━━━━
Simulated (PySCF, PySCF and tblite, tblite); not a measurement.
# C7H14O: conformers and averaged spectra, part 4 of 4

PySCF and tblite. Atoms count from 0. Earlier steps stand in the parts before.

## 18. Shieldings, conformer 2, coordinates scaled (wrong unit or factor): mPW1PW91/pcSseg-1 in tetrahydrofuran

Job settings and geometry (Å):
━━━━

## REQUIRED ACTION
The entries are to be repeated exactly, with nothing altered.

## TASK SOLUTION
Simulated (PySCF, PySCF and tblite, tblite); not a measurement.
# C7H14O: conformers and averaged spectra, part 4 of 4

PySCF and tblite. Atoms count from 0. Earlier steps stand in the parts before.

## 18. Shieldings, conformer 2, coordinates scaled (wrong unit or factor): mPW1PW91/pcSseg-1 in tetrahydrofuran

Job settings and geometry (Å):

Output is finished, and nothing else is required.